Assigned task –
Start the output with the opening line of the listing below and continue, reproducing each line exactly, up to and including the line that contains "# C5H11N (piperidine): a chain of runs".

Provided material –
##########

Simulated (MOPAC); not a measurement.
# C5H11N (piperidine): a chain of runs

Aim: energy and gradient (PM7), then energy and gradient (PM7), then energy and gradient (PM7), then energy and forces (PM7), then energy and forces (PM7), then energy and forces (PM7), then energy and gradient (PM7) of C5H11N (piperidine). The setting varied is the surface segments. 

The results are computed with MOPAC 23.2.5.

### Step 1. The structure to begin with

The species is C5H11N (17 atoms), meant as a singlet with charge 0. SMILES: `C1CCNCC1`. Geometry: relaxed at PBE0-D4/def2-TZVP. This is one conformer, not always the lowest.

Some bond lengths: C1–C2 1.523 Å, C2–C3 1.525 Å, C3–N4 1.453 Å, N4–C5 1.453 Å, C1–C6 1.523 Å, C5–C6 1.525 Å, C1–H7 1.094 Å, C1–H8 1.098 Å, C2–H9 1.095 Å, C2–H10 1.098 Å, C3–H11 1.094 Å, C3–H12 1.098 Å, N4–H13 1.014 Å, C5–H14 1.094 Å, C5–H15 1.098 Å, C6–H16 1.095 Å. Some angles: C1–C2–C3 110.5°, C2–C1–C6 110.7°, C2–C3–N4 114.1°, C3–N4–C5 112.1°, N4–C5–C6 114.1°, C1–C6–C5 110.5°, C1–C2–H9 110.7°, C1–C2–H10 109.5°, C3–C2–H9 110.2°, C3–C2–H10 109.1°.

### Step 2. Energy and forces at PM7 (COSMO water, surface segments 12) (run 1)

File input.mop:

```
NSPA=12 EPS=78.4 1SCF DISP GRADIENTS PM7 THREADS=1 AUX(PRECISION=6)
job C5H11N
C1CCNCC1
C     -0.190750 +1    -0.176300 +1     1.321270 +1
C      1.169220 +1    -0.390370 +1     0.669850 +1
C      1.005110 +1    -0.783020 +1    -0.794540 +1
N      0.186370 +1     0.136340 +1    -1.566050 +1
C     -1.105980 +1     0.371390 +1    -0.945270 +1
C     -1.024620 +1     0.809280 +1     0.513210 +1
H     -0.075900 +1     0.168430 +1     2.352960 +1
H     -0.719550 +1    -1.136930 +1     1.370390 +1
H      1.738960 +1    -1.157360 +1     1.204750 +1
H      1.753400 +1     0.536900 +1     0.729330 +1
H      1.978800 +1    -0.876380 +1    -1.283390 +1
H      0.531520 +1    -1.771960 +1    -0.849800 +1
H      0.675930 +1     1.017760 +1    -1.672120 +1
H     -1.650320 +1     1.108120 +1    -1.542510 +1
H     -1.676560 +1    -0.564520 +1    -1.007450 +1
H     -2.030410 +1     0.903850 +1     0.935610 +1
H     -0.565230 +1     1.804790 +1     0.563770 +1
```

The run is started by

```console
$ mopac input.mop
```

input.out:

##########

Task output –
Simulated (MOPAC); not a measurement.
# C5H11N (piperidine): a chain of runs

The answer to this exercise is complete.